• _REQUIREMENT_:
In the listing below, the line containing "Describe this landscape." marks the end; copy exactly every line from the first through that one.

* * * * * * *
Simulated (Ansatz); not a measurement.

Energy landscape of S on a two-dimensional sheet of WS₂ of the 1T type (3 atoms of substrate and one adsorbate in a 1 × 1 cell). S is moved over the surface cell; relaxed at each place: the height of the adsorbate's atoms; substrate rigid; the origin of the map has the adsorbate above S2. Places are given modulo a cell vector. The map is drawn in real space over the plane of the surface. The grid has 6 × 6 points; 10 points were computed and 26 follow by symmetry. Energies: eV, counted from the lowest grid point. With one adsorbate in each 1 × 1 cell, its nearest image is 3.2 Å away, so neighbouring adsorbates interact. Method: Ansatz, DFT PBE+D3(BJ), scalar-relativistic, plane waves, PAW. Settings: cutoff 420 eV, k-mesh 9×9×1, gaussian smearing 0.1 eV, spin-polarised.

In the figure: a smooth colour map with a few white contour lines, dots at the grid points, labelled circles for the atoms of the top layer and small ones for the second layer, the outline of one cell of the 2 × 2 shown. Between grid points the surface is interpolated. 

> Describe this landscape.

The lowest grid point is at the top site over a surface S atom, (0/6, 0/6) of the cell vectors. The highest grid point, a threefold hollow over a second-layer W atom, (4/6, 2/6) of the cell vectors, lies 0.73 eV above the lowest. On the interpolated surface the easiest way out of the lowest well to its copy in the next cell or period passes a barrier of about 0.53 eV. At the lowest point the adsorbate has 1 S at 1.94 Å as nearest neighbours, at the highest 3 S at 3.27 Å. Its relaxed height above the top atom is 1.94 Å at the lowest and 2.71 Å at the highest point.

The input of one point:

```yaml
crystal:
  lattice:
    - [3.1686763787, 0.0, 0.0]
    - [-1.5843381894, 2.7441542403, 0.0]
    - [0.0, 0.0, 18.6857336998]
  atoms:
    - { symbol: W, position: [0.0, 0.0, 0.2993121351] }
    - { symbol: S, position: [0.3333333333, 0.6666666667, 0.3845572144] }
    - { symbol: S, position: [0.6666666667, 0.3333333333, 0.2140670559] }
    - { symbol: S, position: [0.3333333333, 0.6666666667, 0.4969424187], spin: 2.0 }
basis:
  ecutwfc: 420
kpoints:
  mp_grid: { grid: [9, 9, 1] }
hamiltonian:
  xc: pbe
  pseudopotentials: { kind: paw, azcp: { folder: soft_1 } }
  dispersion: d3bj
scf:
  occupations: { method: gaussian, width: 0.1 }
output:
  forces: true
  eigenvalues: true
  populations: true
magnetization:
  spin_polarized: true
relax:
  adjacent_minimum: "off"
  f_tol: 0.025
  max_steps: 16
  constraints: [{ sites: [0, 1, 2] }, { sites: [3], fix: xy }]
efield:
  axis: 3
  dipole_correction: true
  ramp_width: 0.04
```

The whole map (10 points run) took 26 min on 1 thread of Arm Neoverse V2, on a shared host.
* * * * * * *

• _EXERCISE RESULT_:
Simulated (Ansatz); not a measurement.

Energy landscape of S on a two-dimensional sheet of WS₂ of the 1T type (3 atoms of substrate and one adsorbate in a 1 × 1 cell). S is moved over the surface cell; relaxed at each place: the height of the adsorbate's atoms; substrate rigid; the origin of the map has the adsorbate above S2. Places are given modulo a cell vector. The map is drawn in real space over the plane of the surface. The grid has 6 × 6 points; 10 points were computed and 26 follow by symmetry. Energies: eV, counted from the lowest grid point. With one adsorbate in each 1 × 1 cell, its nearest image is 3.2 Å away, so neighbouring adsorbates interact. Method: Ansatz, DFT PBE+D3(BJ), scalar-relativistic, plane waves, PAW. Settings: cutoff 420 eV, k-mesh 9×9×1, gaussian smearing 0.1 eV, spin-polarised.

In the figure: a smooth colour map with a few white contour lines, dots at the grid points, labelled circles for the atoms of the top layer and small ones for the second layer, the outline of one cell of the 2 × 2 shown. Between grid points the surface is interpolated. 

> Describe this landscape.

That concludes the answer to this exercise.